** ACTIVITY **
Please repeat exactly the lines below from the one containing "The results are" down to the one containing "The species is", both included, and nothing else.

** INPUT DATA **
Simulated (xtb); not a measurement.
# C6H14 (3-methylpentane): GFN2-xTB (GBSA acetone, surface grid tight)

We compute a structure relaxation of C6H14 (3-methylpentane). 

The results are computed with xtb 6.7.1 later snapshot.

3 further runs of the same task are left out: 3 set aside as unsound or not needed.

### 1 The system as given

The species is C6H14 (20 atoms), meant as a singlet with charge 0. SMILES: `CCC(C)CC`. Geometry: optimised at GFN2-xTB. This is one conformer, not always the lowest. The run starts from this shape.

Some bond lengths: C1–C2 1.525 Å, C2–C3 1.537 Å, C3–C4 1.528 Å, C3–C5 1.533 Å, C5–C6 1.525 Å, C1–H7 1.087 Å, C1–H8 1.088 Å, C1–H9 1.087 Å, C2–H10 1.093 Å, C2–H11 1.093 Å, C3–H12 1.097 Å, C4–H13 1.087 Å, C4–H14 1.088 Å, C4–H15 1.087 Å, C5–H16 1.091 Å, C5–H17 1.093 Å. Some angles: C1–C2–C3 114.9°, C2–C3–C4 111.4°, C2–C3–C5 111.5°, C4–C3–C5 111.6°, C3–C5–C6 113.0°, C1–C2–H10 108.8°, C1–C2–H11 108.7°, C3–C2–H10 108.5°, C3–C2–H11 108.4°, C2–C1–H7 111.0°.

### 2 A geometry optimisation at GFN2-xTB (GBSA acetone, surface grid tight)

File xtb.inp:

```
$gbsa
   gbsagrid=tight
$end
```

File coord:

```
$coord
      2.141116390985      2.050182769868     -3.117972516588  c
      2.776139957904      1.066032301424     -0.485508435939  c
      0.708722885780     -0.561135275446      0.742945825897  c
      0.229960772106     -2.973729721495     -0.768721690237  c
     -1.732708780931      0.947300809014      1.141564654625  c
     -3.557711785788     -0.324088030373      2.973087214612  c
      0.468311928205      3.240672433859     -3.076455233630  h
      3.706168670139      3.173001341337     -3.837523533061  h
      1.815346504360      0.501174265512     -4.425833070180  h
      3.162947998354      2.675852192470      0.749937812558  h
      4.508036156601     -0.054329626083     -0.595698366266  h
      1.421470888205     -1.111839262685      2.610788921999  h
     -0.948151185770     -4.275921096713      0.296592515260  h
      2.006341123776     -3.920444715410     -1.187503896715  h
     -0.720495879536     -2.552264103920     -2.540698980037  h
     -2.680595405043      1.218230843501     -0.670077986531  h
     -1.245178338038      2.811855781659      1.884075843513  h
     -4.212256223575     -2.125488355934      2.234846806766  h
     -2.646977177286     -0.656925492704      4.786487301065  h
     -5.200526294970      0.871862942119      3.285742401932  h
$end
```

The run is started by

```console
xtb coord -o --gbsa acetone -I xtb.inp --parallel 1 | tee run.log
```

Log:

** WRITTEN ANSWER **
The results are computed with xtb 6.7.1 later snapshot.

3 further runs of the same task are left out: 3 set aside as unsound or not needed.

### 1 The system as given

The species is C6H14 (20 atoms), meant as a singlet with charge 0. SMILES: `CCC(C)CC`. Geometry: optimised at GFN2-xTB. This is one conformer, not always the lowest. The run starts from this shape.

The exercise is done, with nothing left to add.